Activity: All of the data that follows should be output again without any alteration.

Supplied data:
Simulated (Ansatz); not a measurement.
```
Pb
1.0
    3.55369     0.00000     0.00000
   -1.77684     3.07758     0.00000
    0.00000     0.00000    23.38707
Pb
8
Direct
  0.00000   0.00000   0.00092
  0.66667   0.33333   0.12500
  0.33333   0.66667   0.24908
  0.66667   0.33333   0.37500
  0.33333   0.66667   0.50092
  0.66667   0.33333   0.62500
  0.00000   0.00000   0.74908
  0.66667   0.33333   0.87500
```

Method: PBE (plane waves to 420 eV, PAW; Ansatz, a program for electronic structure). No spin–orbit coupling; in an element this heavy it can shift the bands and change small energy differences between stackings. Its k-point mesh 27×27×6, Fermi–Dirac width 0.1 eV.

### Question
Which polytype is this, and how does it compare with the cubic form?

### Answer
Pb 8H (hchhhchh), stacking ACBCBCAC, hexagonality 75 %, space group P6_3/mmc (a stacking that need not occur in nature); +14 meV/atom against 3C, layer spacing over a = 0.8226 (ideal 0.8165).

Written solution:
Simulated (Ansatz); not a measurement.
```
Pb
1.0
    3.55369     0.00000     0.00000
   -1.77684     3.07758     0.00000
    0.00000     0.00000    23.38707
Pb
8
Direct
  0.00000   0.00000   0.00092
  0.66667   0.33333   0.12500
  0.33333   0.66667   0.24908
  0.66667   0.33333   0.37500
  0.33333   0.66667   0.50092
  0.66667   0.33333   0.62500
  0.00000   0.00000   0.74908
  0.66667   0.33333   0.87500
```

Method: PBE (plane waves to 420 eV, PAW; Ansatz, a program for electronic structure). No spin–orbit coupling; in an element this heavy it can shift the bands and change small energy differences between stackings. Its k-point mesh 27×27×6, Fermi–Dirac width 0.1 eV.

### Question
Which polytype is this, and how does it compare with the cubic form?

### Answer
Pb 8H (hchhhchh), stacking ACBCBCAC, hexagonality 75 %, space group P6_3/mmc (a stacking that need not occur in nature); +14 meV/atom against 3C, layer spacing over a = 0.8226 (ideal 0.8165).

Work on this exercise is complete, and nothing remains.